WORK INSTRUCTION – All entries below must be given again word for word.

RECORD EXTRACTS –
*** Begin section ***
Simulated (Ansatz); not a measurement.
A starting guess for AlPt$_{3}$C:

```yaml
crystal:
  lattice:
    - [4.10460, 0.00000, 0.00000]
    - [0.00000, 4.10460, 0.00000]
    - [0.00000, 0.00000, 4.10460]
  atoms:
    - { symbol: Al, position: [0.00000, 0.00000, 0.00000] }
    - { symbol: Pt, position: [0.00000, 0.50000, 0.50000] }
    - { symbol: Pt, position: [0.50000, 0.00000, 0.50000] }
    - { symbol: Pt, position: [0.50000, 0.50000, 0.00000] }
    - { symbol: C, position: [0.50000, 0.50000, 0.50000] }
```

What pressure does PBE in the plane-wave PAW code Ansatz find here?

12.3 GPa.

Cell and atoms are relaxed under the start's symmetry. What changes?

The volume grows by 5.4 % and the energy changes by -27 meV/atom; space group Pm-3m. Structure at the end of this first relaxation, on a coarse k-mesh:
*** End section ***

EXERCISE OUTPUT –
Simulated (Ansatz); not a measurement.
A starting guess for AlPt$_{3}$C:

```yaml
crystal:
  lattice:
    - [4.10460, 0.00000, 0.00000]
    - [0.00000, 4.10460, 0.00000]
    - [0.00000, 0.00000, 4.10460]
  atoms:
    - { symbol: Al, position: [0.00000, 0.00000, 0.00000] }
    - { symbol: Pt, position: [0.00000, 0.50000, 0.50000] }
    - { symbol: Pt, position: [0.50000, 0.00000, 0.50000] }
    - { symbol: Pt, position: [0.50000, 0.50000, 0.00000] }
    - { symbol: C, position: [0.50000, 0.50000, 0.50000] }
```

What pressure does PBE in the plane-wave PAW code Ansatz find here?

12.3 GPa.

Cell and atoms are relaxed under the start's symmetry. What changes?

The volume grows by 5.4 % and the energy changes by -27 meV/atom; space group Pm-3m. Structure at the end of this first relaxation, on a coarse k-mesh:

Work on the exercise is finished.